WORK REQUEST
Give back the full data, retyped precisely.

RAW DATA
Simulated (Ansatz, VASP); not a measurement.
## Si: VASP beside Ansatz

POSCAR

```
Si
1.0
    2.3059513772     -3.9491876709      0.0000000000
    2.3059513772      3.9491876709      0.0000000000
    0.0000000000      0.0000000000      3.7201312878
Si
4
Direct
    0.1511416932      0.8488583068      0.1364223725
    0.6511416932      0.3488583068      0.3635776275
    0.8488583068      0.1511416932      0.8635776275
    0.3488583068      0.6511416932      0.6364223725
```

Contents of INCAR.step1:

RESPONSE
Simulated (Ansatz, VASP); not a measurement.
## Si: VASP beside Ansatz

POSCAR

```
Si
1.0
    2.3059513772     -3.9491876709      0.0000000000
    2.3059513772      3.9491876709      0.0000000000
    0.0000000000      0.0000000000      3.7201312878
Si
4
Direct
    0.1511416932      0.8488583068      0.1364223725
    0.6511416932      0.3488583068      0.3635776275
    0.8488583068      0.1511416932      0.8635776275
    0.3488583068      0.6511416932      0.6364223725
```

Contents of INCAR.step1:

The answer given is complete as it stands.